> **Task item**
Although the data below holds other lines too, output only those from the line with "Some entries are withheld; supply them." up to and including the line with "- PBE-D4 (Ansatz, a", exactly as they appear.

(Material provided Opens)

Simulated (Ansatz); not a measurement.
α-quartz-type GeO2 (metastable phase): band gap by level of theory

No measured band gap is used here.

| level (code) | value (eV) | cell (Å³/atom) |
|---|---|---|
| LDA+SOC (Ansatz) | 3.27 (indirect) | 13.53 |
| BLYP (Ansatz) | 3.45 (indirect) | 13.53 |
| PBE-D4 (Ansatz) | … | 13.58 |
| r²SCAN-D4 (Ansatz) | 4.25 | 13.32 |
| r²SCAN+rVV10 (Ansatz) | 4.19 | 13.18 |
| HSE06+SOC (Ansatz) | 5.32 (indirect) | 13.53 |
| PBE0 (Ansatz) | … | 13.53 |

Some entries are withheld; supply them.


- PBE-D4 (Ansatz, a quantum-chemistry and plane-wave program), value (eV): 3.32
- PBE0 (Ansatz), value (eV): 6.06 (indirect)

(Material provided Closes)

> **Task output**
Some entries are withheld; supply them.


- PBE-D4 (Ansatz, a quantum-chemistry and plane-wave program), value (eV): 3.32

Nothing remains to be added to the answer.